## Exercise
Write out each line of the entries exactly, starting at the first and finishing with the line that contains "## Conformers and".

*** Data extracts ***

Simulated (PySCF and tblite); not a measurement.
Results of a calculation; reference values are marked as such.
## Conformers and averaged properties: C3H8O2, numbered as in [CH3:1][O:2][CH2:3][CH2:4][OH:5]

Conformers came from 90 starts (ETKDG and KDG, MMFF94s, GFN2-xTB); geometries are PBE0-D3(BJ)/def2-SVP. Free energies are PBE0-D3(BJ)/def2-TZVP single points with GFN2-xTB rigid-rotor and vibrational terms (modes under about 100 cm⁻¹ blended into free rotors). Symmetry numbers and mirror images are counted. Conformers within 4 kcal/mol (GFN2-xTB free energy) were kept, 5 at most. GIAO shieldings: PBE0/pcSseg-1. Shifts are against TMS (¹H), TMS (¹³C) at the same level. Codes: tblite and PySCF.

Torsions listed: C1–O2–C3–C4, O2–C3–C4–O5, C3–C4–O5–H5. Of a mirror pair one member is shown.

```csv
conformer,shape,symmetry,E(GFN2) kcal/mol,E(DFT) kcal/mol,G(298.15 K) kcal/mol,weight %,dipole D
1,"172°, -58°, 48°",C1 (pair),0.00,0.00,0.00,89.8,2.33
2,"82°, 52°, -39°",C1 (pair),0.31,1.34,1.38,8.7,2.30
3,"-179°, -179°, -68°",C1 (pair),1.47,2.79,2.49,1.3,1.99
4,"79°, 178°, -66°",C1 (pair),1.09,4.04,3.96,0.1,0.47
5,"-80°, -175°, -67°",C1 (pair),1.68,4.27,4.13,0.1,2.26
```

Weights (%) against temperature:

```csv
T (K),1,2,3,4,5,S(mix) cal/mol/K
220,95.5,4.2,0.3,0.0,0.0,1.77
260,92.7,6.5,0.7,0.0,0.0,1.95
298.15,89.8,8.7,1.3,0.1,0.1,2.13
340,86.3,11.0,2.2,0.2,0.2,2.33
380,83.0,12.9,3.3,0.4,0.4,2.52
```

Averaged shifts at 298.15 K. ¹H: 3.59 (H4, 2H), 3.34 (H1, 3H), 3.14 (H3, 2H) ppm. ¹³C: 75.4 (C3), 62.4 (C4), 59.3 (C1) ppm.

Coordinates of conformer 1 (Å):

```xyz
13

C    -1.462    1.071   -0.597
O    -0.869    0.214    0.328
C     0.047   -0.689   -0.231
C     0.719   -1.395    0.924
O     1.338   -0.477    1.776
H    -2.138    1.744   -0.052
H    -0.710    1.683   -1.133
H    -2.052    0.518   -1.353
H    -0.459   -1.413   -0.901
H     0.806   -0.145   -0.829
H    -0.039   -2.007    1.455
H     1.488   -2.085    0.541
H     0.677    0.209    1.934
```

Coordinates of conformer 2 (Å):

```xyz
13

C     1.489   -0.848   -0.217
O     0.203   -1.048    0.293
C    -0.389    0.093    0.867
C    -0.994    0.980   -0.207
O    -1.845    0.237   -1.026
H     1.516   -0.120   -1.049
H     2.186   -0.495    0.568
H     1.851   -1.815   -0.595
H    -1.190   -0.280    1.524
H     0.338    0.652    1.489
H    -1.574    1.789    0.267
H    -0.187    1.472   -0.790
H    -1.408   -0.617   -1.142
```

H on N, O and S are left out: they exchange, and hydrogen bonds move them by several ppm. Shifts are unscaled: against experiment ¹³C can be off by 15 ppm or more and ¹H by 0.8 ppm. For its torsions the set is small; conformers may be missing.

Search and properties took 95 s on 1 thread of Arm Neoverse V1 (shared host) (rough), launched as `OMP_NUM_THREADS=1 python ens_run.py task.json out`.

*** End of Data extracts ***

## Answer space
Simulated (PySCF and tblite); not a measurement.
Results of a calculation; reference values are marked as such.
## Conformers and averaged properties: C3H8O2, numbered as in [CH3:1][O:2][CH2:3][CH2:4][OH:5]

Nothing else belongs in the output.